## Work request
Nothing in the data should be left out, so repeat it all exactly.

[[ Exercise data open ]]
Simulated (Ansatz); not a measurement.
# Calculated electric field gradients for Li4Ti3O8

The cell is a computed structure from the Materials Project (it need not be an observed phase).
[[ Exercise data closed ]]

## Exercise output
Simulated (Ansatz); not a measurement.
# Calculated electric field gradients for Li4Ti3O8

The cell is a computed structure from the Materials Project (it need not be an observed phase).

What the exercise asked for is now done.